● Listed entries
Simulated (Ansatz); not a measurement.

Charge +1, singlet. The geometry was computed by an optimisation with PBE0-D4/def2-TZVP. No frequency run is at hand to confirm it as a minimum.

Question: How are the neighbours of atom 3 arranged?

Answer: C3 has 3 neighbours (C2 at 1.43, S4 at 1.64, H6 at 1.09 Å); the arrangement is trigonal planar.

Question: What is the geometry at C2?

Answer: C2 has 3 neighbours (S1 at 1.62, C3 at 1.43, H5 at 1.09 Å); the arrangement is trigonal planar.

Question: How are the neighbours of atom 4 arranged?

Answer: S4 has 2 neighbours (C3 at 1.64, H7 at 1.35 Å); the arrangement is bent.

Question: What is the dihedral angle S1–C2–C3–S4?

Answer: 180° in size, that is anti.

● Work instruction
The lines above, starting at the one with "Answer: S4 has" and ending at the one with "Question: What is the dihedral", are the only ones to return, exactly as written.

● Written solution
Answer: S4 has 2 neighbours (C3 at 1.64, H7 at 1.35 Å); the arrangement is bent.

Question: What is the dihedral angle S1–C2–C3–S4?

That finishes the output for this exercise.